### REQUIRED ACTION
Write out every record in full, exactly as written, please.

Content starts
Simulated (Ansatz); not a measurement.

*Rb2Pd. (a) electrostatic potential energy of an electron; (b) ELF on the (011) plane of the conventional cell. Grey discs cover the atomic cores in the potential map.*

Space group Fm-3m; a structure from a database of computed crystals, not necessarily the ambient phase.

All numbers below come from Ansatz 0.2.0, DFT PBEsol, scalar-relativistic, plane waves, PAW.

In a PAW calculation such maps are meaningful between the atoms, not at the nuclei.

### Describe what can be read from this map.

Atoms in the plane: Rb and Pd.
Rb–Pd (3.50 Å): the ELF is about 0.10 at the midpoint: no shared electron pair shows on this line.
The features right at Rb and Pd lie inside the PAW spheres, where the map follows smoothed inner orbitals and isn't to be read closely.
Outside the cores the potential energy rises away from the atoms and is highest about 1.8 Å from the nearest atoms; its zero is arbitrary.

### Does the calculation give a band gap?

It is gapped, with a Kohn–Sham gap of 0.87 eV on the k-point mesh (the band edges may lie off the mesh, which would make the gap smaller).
Content ends

### EXERCISE SOLUTION
Simulated (Ansatz); not a measurement.

*Rb2Pd. (a) electrostatic potential energy of an electron; (b) ELF on the (011) plane of the conventional cell. Grey discs cover the atomic cores in the potential map.*

Space group Fm-3m; a structure from a database of computed crystals, not necessarily the ambient phase.

All numbers below come from Ansatz 0.2.0, DFT PBEsol, scalar-relativistic, plane waves, PAW.

In a PAW calculation such maps are meaningful between the atoms, not at the nuclei.

### Describe what can be read from this map.

Atoms in the plane: Rb and Pd.
Rb–Pd (3.50 Å): the ELF is about 0.10 at the midpoint: no shared electron pair shows on this line.
The features right at Rb and Pd lie inside the PAW spheres, where the map follows smoothed inner orbitals and isn't to be read closely.
Outside the cores the potential energy rises away from the atoms and is highest about 1.8 Å from the nearest atoms; its zero is arbitrary.

### Does the calculation give a band gap?

It is gapped, with a Kohn–Sham gap of 0.87 eV on the k-point mesh (the band edges may lie off the mesh, which would make the gap smaller).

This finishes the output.